+===+
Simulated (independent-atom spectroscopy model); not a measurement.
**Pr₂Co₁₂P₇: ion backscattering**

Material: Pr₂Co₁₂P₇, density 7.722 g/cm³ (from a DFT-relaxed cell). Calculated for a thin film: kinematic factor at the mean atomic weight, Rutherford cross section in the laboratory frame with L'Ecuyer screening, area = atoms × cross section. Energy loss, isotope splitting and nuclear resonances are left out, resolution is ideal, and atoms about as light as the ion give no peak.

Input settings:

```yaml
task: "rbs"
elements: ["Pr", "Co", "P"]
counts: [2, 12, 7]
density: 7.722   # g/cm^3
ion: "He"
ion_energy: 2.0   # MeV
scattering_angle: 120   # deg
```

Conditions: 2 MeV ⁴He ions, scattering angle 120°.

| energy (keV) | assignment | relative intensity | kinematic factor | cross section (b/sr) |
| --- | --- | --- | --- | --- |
+===+

■ REQUIRED ACTION: Set down every record above exactly as written.

■ RESPONSE:
Simulated (independent-atom spectroscopy model); not a measurement.
**Pr₂Co₁₂P₇: ion backscattering**

Material: Pr₂Co₁₂P₇, density 7.722 g/cm³ (from a DFT-relaxed cell). Calculated for a thin film: kinematic factor at the mean atomic weight, Rutherford cross section in the laboratory frame with L'Ecuyer screening, area = atoms × cross section. Energy loss, isotope splitting and nuclear resonances are left out, resolution is ideal, and atoms about as light as the ion give no peak.

Input settings:

```yaml
task: "rbs"
elements: ["Pr", "Co", "P"]
counts: [2, 12, 7]
density: 7.722   # g/cm^3
ion: "He"
ion_energy: 2.0   # MeV
scattering_angle: 120   # deg
```

Conditions: 2 MeV ⁴He ions, scattering angle 120°.

| energy (keV) | assignment | relative intensity | kinematic factor | cross section (b/sr) |
| --- | --- | --- | --- | --- |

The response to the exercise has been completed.